**Exercise:**
Reproduce every record exactly.

══ Listed entries ══

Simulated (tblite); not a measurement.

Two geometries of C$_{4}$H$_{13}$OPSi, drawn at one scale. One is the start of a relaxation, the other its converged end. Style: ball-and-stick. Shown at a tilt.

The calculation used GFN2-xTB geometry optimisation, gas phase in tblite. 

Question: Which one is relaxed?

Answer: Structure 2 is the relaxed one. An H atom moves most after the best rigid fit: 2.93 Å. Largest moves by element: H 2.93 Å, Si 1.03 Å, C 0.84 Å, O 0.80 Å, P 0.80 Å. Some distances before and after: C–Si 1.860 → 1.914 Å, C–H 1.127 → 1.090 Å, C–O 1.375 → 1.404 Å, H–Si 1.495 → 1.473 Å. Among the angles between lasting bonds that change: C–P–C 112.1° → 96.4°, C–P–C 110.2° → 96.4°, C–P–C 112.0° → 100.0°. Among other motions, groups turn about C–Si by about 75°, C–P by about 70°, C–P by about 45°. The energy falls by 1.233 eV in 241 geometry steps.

═══

**Exercise answer:**
Simulated (tblite); not a measurement.

Two geometries of C$_{4}$H$_{13}$OPSi, drawn at one scale. One is the start of a relaxation, the other its converged end. Style: ball-and-stick. Shown at a tilt.

The calculation used GFN2-xTB geometry optimisation, gas phase in tblite. 

Question: Which one is relaxed?

Answer: Structure 2 is the relaxed one. An H atom moves most after the best rigid fit: 2.93 Å. Largest moves by element: H 2.93 Å, Si 1.03 Å, C 0.84 Å, O 0.80 Å, P 0.80 Å. Some distances before and after: C–Si 1.860 → 1.914 Å, C–H 1.127 → 1.090 Å, C–O 1.375 → 1.404 Å, H–Si 1.495 → 1.473 Å. Among the angles between lasting bonds that change: C–P–C 112.1° → 96.4°, C–P–C 110.2° → 96.4°, C–P–C 112.0° → 100.0°. Among other motions, groups turn about C–Si by about 75°, C–P by about 70°, C–P by about 45°. The energy falls by 1.233 eV in 241 geometry steps.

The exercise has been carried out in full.